(GIVEN DATA Opens)
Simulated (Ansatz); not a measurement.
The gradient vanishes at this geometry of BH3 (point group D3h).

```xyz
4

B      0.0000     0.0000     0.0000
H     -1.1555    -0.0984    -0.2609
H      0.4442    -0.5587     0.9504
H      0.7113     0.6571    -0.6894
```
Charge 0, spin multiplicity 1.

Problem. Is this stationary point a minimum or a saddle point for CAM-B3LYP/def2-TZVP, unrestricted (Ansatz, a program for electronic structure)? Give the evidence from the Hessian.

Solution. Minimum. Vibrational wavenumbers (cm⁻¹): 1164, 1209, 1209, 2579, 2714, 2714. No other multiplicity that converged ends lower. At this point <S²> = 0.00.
(GIVEN DATA Closes)

→ **ASSIGNED TASK**
Transcribe, exactly and completely, all of the entries.

→ **WRITTEN SOLUTION**
Simulated (Ansatz); not a measurement.
The gradient vanishes at this geometry of BH3 (point group D3h).

```xyz
4

B      0.0000     0.0000     0.0000
H     -1.1555    -0.0984    -0.2609
H      0.4442    -0.5587     0.9504
H      0.7113     0.6571    -0.6894
```
Charge 0, spin multiplicity 1.

Problem. Is this stationary point a minimum or a saddle point for CAM-B3LYP/def2-TZVP, unrestricted (Ansatz, a program for electronic structure)? Give the evidence from the Hessian.

Solution. Minimum. Vibrational wavenumbers (cm⁻¹): 1164, 1209, 1209, 2579, 2714, 2714. No other multiplicity that converged ends lower. At this point <S²> = 0.00.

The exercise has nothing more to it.